Your answer should consist solely of the lines from the first line of the data through the line with "H5 | 0.39 |", each reproduced exactly.

#####

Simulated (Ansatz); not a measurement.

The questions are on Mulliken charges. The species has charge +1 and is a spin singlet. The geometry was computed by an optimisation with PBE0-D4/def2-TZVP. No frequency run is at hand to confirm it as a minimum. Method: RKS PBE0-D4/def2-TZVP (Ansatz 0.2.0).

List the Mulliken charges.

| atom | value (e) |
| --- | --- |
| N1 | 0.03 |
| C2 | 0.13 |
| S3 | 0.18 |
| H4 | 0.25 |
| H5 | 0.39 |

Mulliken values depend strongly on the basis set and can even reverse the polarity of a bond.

#####

Task result:
Simulated (Ansatz); not a measurement.

The questions are on Mulliken charges. The species has charge +1 and is a spin singlet. The geometry was computed by an optimisation with PBE0-D4/def2-TZVP. No frequency run is at hand to confirm it as a minimum. Method: RKS PBE0-D4/def2-TZVP (Ansatz 0.2.0).

List the Mulliken charges.

| atom | value (e) |
| --- | --- |
| N1 | 0.03 |
| C2 | 0.13 |
| S3 | 0.18 |
| H4 | 0.25 |
| H5 | 0.39 |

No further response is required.